- [Given data]
------------------------------------------------------------
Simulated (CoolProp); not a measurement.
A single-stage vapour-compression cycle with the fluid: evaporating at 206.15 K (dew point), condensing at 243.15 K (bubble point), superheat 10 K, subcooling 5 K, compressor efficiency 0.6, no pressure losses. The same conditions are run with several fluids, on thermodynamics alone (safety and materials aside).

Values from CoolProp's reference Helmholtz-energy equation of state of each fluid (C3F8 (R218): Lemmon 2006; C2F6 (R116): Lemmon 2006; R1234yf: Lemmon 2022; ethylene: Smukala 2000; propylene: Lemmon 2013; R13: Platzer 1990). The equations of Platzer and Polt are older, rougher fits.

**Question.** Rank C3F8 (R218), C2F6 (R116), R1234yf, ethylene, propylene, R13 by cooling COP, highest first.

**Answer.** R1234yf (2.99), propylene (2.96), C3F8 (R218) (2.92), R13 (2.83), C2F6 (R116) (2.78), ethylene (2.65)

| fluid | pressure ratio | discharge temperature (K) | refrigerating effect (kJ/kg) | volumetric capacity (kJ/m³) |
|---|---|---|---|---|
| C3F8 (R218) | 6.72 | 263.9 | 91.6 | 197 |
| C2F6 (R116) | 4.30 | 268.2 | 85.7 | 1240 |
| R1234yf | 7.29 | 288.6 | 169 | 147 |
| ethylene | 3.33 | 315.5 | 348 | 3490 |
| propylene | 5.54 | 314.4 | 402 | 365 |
------------------------------------------------------------

- [Task item]
All records above are to be output again exactly as they stand.

- [Exercise output]
Simulated (CoolProp); not a measurement.
A single-stage vapour-compression cycle with the fluid: evaporating at 206.15 K (dew point), condensing at 243.15 K (bubble point), superheat 10 K, subcooling 5 K, compressor efficiency 0.6, no pressure losses. The same conditions are run with several fluids, on thermodynamics alone (safety and materials aside).

Values from CoolProp's reference Helmholtz-energy equation of state of each fluid (C3F8 (R218): Lemmon 2006; C2F6 (R116): Lemmon 2006; R1234yf: Lemmon 2022; ethylene: Smukala 2000; propylene: Lemmon 2013; R13: Platzer 1990). The equations of Platzer and Polt are older, rougher fits.

**Question.** Rank C3F8 (R218), C2F6 (R116), R1234yf, ethylene, propylene, R13 by cooling COP, highest first.

**Answer.** R1234yf (2.99), propylene (2.96), C3F8 (R218) (2.92), R13 (2.83), C2F6 (R116) (2.78), ethylene (2.65)

| fluid | pressure ratio | discharge temperature (K) | refrigerating effect (kJ/kg) | volumetric capacity (kJ/m³) |
|---|---|---|---|---|
| C3F8 (R218) | 6.72 | 263.9 | 91.6 | 197 |
| C2F6 (R116) | 4.30 | 268.2 | 85.7 | 1240 |
| R1234yf | 7.29 | 288.6 | 169 | 147 |
| ethylene | 3.33 | 315.5 | 348 | 3490 |
| propylene | 5.54 | 314.4 | 402 | 365 |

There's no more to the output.